▶ **WORK ITEM**
Repeat, exactly as written, the lines of the records below from the first through the line with "0.98 | -3.35 |", but none past it.

▶ **EXTRACTED ENTRIES**
__________________________________________________
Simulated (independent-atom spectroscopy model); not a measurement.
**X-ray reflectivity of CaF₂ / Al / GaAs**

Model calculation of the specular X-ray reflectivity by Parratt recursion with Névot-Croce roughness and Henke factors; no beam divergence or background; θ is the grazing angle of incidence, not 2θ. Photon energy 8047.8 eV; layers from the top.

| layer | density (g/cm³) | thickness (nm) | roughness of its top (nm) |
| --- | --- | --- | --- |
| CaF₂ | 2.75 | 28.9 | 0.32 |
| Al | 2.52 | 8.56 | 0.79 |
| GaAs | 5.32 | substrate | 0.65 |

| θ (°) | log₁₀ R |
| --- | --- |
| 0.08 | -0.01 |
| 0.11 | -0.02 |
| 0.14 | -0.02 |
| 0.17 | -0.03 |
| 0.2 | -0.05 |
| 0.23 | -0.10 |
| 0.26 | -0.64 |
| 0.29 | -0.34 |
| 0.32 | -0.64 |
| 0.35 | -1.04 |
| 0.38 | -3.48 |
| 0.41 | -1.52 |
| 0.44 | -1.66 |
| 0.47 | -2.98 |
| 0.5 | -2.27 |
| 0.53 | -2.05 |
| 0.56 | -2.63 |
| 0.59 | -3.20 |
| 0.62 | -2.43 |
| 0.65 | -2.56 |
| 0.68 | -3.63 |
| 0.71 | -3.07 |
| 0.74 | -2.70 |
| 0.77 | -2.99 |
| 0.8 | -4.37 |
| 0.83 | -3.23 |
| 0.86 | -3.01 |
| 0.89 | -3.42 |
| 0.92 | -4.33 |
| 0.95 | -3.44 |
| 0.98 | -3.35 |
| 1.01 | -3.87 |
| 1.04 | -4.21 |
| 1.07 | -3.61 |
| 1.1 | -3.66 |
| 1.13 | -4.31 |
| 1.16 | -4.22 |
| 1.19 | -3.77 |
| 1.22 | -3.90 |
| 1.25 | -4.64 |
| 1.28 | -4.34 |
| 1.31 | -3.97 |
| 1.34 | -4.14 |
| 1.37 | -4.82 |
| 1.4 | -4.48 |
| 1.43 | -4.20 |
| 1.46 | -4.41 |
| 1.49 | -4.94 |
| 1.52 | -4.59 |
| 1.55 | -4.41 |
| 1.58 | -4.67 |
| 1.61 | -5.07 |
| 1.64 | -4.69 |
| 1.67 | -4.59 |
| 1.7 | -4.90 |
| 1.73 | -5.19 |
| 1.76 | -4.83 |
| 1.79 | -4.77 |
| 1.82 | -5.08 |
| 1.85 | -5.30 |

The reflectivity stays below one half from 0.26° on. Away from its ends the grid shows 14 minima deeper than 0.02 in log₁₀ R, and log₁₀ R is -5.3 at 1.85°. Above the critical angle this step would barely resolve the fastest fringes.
__________________________________________________

▶ **TASK RESULT**
Simulated (independent-atom spectroscopy model); not a measurement.
**X-ray reflectivity of CaF₂ / Al / GaAs**

Model calculation of the specular X-ray reflectivity by Parratt recursion with Névot-Croce roughness and Henke factors; no beam divergence or background; θ is the grazing angle of incidence, not 2θ. Photon energy 8047.8 eV; layers from the top.

| layer | density (g/cm³) | thickness (nm) | roughness of its top (nm) |
| --- | --- | --- | --- |
| CaF₂ | 2.75 | 28.9 | 0.32 |
| Al | 2.52 | 8.56 | 0.79 |
| GaAs | 5.32 | substrate | 0.65 |

| θ (°) | log₁₀ R |
| --- | --- |
| 0.08 | -0.01 |
| 0.11 | -0.02 |
| 0.14 | -0.02 |
| 0.17 | -0.03 |
| 0.2 | -0.05 |
| 0.23 | -0.10 |
| 0.26 | -0.64 |
| 0.29 | -0.34 |
| 0.32 | -0.64 |
| 0.35 | -1.04 |
| 0.38 | -3.48 |
| 0.41 | -1.52 |
| 0.44 | -1.66 |
| 0.47 | -2.98 |
| 0.5 | -2.27 |
| 0.53 | -2.05 |
| 0.56 | -2.63 |
| 0.59 | -3.20 |
| 0.62 | -2.43 |
| 0.65 | -2.56 |
| 0.68 | -3.63 |
| 0.71 | -3.07 |
| 0.74 | -2.70 |
| 0.77 | -2.99 |
| 0.8 | -4.37 |
| 0.83 | -3.23 |
| 0.86 | -3.01 |
| 0.89 | -3.42 |
| 0.92 | -4.33 |
| 0.95 | -3.44 |
| 0.98 | -3.35 |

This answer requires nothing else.